- **Action item**:
Start at the first line of the material. Repeat each line exactly through the one containing "Relaxed cell: P-3m1, a", then stop.

- **Extracted entries**:
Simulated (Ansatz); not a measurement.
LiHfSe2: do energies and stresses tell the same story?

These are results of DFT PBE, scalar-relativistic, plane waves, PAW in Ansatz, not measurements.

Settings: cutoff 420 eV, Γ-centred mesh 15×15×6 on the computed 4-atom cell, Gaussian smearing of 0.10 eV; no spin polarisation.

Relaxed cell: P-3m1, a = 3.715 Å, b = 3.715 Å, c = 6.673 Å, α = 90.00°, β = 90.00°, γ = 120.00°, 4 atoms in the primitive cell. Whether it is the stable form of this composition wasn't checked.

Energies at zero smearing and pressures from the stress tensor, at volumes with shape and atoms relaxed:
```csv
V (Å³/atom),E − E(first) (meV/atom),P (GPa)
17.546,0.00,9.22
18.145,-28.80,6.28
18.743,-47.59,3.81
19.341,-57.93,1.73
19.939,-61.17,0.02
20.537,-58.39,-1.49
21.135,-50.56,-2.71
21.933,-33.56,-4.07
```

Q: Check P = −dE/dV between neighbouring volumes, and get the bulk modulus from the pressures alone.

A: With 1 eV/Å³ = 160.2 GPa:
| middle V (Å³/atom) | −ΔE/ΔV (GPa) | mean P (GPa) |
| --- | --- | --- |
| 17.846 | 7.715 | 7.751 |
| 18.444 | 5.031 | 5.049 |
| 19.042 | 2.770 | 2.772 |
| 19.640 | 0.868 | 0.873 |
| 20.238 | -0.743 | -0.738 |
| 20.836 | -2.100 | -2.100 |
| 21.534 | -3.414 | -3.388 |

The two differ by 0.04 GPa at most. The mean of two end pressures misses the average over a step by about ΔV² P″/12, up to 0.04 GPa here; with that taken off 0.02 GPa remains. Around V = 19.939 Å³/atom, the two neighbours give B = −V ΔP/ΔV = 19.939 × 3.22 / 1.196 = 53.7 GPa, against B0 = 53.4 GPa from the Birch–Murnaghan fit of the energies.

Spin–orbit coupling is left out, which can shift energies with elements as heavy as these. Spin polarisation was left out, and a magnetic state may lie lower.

- **Response box**:
Simulated (Ansatz); not a measurement.
LiHfSe2: do energies and stresses tell the same story?

These are results of DFT PBE, scalar-relativistic, plane waves, PAW in Ansatz, not measurements.

Settings: cutoff 420 eV, Γ-centred mesh 15×15×6 on the computed 4-atom cell, Gaussian smearing of 0.10 eV; no spin polarisation.

Relaxed cell: P-3m1, a = 3.715 Å, b = 3.715 Å, c = 6.673 Å, α = 90.00°, β = 90.00°, γ = 120.00°, 4 atoms in the primitive cell. Whether it is the stable form of this composition wasn't checked.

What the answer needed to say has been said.